**DATASET RECORDS**
== Segment start ==

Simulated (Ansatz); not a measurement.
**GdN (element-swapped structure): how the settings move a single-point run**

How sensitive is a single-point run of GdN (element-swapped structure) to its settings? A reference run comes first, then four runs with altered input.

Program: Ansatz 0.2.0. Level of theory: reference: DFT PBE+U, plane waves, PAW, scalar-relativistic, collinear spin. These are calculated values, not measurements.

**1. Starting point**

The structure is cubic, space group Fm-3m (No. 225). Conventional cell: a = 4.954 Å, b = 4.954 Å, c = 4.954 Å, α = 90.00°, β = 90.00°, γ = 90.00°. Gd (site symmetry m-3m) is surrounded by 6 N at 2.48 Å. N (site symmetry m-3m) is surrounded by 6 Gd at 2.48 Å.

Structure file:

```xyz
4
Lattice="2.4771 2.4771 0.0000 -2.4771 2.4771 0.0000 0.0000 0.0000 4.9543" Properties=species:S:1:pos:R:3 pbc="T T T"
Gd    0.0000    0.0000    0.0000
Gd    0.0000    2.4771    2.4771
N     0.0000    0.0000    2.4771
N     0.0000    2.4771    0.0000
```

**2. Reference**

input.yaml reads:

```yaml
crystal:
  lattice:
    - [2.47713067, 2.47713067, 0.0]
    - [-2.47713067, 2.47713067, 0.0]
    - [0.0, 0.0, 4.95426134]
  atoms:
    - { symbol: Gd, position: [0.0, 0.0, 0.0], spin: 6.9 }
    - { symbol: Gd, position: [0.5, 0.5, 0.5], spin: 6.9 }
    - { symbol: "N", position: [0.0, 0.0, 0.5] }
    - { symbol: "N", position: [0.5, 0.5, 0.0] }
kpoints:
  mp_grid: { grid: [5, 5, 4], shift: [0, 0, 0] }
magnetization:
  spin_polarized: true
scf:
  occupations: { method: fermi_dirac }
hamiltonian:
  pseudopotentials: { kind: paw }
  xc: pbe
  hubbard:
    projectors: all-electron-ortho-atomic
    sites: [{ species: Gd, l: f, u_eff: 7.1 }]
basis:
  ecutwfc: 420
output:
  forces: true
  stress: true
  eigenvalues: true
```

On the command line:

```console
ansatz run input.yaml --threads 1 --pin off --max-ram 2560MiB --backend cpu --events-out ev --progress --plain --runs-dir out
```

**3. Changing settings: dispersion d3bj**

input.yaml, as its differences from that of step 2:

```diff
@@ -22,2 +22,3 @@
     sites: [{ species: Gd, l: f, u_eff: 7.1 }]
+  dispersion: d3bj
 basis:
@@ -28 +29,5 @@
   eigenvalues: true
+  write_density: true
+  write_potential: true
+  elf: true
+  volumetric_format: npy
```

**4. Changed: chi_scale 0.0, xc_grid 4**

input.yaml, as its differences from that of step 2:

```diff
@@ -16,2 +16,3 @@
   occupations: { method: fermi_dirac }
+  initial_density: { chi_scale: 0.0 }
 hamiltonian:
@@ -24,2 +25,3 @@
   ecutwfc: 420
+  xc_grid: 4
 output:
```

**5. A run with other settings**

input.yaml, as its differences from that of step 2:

== Segment end ==

**WORK ORDER**
Scan the lines above for "a single-point run**" and for "How sensitive is". Repeat exactly the line holding each of them and every line in between.

**WRITTEN RESPONSE**
**GdN (element-swapped structure): how the settings move a single-point run**

How sensitive is a single-point run of GdN (element-swapped structure) to its settings? A reference run comes first, then four runs with altered input.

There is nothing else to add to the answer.